Required action:
Quote every line from the top of the listing down to and including the line that contains "The structure is".

Input data:
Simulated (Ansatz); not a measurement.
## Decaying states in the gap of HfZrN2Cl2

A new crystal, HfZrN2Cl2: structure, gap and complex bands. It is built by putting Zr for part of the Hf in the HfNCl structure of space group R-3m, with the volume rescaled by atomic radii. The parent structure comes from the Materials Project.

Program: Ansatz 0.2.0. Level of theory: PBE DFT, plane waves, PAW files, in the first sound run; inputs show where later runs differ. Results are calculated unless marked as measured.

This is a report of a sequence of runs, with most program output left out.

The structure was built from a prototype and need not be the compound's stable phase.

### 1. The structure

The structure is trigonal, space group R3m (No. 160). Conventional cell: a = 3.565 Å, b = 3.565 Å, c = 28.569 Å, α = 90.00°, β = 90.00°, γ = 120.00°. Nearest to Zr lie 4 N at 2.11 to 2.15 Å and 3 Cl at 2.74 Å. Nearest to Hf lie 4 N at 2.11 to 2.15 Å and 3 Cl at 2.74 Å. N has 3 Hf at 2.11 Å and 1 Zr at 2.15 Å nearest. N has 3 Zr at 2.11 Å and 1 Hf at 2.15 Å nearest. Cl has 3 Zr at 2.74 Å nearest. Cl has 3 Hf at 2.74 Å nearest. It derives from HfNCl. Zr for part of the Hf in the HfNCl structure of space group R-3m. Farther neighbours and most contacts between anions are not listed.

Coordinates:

Answer area:
Simulated (Ansatz); not a measurement.
## Decaying states in the gap of HfZrN2Cl2

A new crystal, HfZrN2Cl2: structure, gap and complex bands. It is built by putting Zr for part of the Hf in the HfNCl structure of space group R-3m, with the volume rescaled by atomic radii. The parent structure comes from the Materials Project.

Program: Ansatz 0.2.0. Level of theory: PBE DFT, plane waves, PAW files, in the first sound run; inputs show where later runs differ. Results are calculated unless marked as measured.

This is a report of a sequence of runs, with most program output left out.

The structure was built from a prototype and need not be the compound's stable phase.

### 1. The structure

The structure is trigonal, space group R3m (No. 160). Conventional cell: a = 3.565 Å, b = 3.565 Å, c = 28.569 Å, α = 90.00°, β = 90.00°, γ = 120.00°. Nearest to Zr lie 4 N at 2.11 to 2.15 Å and 3 Cl at 2.74 Å. Nearest to Hf lie 4 N at 2.11 to 2.15 Å and 3 Cl at 2.74 Å. N has 3 Hf at 2.11 Å and 1 Zr at 2.15 Å nearest. N has 3 Zr at 2.11 Å and 1 Hf at 2.15 Å nearest. Cl has 3 Zr at 2.74 Å nearest. Cl has 3 Hf at 2.74 Å nearest. It derives from HfNCl. Zr for part of the Hf in the HfNCl structure of space group R-3m. Farther neighbours and most contacts between anions are not listed.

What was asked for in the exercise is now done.